**REQUIRED ACTION**. Your task is to repeat each record verbatim, exactly as it was written.

___ EXTRACTED MATERIAL
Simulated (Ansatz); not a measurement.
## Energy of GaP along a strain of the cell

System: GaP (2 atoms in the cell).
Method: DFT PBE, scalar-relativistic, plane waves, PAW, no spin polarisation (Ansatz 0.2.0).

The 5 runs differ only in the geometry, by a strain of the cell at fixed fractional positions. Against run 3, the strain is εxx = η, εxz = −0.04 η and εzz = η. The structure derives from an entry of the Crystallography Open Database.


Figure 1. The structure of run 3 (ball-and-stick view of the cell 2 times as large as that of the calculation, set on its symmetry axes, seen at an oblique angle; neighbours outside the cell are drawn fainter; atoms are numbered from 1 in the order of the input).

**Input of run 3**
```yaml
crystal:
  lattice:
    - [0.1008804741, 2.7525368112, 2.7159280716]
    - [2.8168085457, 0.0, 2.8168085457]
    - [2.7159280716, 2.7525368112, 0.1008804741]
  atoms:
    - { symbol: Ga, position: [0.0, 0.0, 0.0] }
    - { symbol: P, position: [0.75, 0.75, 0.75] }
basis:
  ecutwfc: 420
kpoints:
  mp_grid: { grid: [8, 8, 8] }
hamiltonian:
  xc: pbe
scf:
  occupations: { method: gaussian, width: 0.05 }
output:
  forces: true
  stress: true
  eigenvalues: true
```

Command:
______

**TASK OUTPUT**.
Simulated (Ansatz); not a measurement.
## Energy of GaP along a strain of the cell

System: GaP (2 atoms in the cell).
Method: DFT PBE, scalar-relativistic, plane waves, PAW, no spin polarisation (Ansatz 0.2.0).

The 5 runs differ only in the geometry, by a strain of the cell at fixed fractional positions. Against run 3, the strain is εxx = η, εxz = −0.04 η and εzz = η. The structure derives from an entry of the Crystallography Open Database.


Figure 1. The structure of run 3 (ball-and-stick view of the cell 2 times as large as that of the calculation, set on its symmetry axes, seen at an oblique angle; neighbours outside the cell are drawn fainter; atoms are numbered from 1 in the order of the input).

**Input of run 3**
```yaml
crystal:
  lattice:
    - [0.1008804741, 2.7525368112, 2.7159280716]
    - [2.8168085457, 0.0, 2.8168085457]
    - [2.7159280716, 2.7525368112, 0.1008804741]
  atoms:
    - { symbol: Ga, position: [0.0, 0.0, 0.0] }
    - { symbol: P, position: [0.75, 0.75, 0.75] }
basis:
  ecutwfc: 420
kpoints:
  mp_grid: { grid: [8, 8, 8] }
hamiltonian:
  xc: pbe
scf:
  occupations: { method: gaussian, width: 0.05 }
output:
  forces: true
  stress: true
  eigenvalues: true
```

Command:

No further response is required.